▶ [WORK INSTRUCTION]:
Copy the lines below exactly. Start at the first and finish with the line containing "## X-ray reflectivity of SiO₂ / MgO".

▶ [DATASET ENTRIES]:
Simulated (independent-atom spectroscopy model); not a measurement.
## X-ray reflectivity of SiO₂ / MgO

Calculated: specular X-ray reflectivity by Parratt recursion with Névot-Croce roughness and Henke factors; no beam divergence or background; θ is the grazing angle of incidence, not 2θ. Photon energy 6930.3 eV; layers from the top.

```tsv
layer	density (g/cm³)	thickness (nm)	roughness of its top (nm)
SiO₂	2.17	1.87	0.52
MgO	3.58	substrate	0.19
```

▶ [TASK RESPONSE]:
Simulated (independent-atom spectroscopy model); not a measurement.
## X-ray reflectivity of SiO₂ / MgO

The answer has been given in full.